• WORK INSTRUCTION: Start at the line below containing "Run 5 differs" and stop at the line containing "Figure 2. Free". Repeat every line of that stretch exactly, and nothing outside it.

• GIVEN ENTRIES:
-*-
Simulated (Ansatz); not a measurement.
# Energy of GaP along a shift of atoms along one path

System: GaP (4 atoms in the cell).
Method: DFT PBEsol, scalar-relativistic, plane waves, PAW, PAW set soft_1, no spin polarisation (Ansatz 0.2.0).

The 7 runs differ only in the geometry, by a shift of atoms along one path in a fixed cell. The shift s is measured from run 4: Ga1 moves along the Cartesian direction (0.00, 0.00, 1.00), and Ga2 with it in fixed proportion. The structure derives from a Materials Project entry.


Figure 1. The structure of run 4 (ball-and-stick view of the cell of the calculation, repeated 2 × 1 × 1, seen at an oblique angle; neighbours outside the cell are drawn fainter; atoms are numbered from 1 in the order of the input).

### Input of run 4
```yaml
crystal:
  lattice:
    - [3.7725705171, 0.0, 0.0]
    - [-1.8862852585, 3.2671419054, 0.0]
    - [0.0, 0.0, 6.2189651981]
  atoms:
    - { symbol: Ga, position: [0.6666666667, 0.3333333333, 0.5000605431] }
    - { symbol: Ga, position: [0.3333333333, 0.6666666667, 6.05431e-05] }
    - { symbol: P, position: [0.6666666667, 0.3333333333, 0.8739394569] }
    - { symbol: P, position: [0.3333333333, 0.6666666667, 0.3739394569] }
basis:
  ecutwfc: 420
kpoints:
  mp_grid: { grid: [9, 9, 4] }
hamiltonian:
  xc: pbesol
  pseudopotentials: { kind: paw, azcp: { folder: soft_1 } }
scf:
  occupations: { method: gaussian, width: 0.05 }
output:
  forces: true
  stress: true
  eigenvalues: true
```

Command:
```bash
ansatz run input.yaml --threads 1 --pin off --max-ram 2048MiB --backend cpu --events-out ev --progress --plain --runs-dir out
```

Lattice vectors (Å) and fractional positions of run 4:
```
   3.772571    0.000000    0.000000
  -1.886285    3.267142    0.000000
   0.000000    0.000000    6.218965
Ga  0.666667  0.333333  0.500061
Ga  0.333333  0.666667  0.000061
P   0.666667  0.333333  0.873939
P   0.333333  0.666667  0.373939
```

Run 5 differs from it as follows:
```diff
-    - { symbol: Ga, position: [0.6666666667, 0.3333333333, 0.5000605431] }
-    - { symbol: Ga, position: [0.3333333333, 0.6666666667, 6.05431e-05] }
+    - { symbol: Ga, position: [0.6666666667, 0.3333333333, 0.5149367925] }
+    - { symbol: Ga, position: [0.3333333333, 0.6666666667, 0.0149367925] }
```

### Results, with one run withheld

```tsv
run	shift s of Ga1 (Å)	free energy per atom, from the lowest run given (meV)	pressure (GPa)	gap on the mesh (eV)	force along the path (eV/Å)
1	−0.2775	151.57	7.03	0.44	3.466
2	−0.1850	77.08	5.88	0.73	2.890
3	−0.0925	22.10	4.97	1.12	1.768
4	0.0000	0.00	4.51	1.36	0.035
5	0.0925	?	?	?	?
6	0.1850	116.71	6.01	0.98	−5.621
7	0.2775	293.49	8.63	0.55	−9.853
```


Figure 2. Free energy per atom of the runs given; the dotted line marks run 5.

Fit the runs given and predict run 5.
-*-

• EXERCISE ANSWER:
Run 5 differs from it as follows:
```diff
-    - { symbol: Ga, position: [0.6666666667, 0.3333333333, 0.5000605431] }
-    - { symbol: Ga, position: [0.3333333333, 0.6666666667, 6.05431e-05] }
+    - { symbol: Ga, position: [0.6666666667, 0.3333333333, 0.5149367925] }
+    - { symbol: Ga, position: [0.3333333333, 0.6666666667, 0.0149367925] }
```

### Results, with one run withheld

```tsv
run	shift s of Ga1 (Å)	free energy per atom, from the lowest run given (meV)	pressure (GPa)	gap on the mesh (eV)	force along the path (eV/Å)
1	−0.2775	151.57	7.03	0.44	3.466
2	−0.1850	77.08	5.88	0.73	2.890
3	−0.0925	22.10	4.97	1.12	1.768
4	0.0000	0.00	4.51	1.36	0.035
5	0.0925	?	?	?	?
6	0.1850	116.71	6.01	0.98	−5.621
7	0.2775	293.49	8.63	0.55	−9.853
```


Figure 2. Free energy per atom of the runs given; the dotted line marks run 5.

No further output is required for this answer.